────

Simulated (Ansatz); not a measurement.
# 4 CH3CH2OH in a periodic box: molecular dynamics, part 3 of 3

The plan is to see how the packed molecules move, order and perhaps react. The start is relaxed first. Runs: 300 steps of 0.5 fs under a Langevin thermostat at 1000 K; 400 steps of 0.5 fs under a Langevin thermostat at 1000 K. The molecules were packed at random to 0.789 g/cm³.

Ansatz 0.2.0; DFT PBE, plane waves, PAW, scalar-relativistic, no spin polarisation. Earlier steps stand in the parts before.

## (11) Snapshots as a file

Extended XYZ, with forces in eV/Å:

────

▶ Action item:
From beginning to end, the data must be duplicated exactly.

▶ Written reply:
Simulated (Ansatz); not a measurement.
# 4 CH3CH2OH in a periodic box: molecular dynamics, part 3 of 3

The plan is to see how the packed molecules move, order and perhaps react. The start is relaxed first. Runs: 300 steps of 0.5 fs under a Langevin thermostat at 1000 K; 400 steps of 0.5 fs under a Langevin thermostat at 1000 K. The molecules were packed at random to 0.789 g/cm³.

Ansatz 0.2.0; DFT PBE, plane waves, PAW, scalar-relativistic, no spin polarisation. Earlier steps stand in the parts before.

## (11) Snapshots as a file

Extended XYZ, with forces in eV/Å:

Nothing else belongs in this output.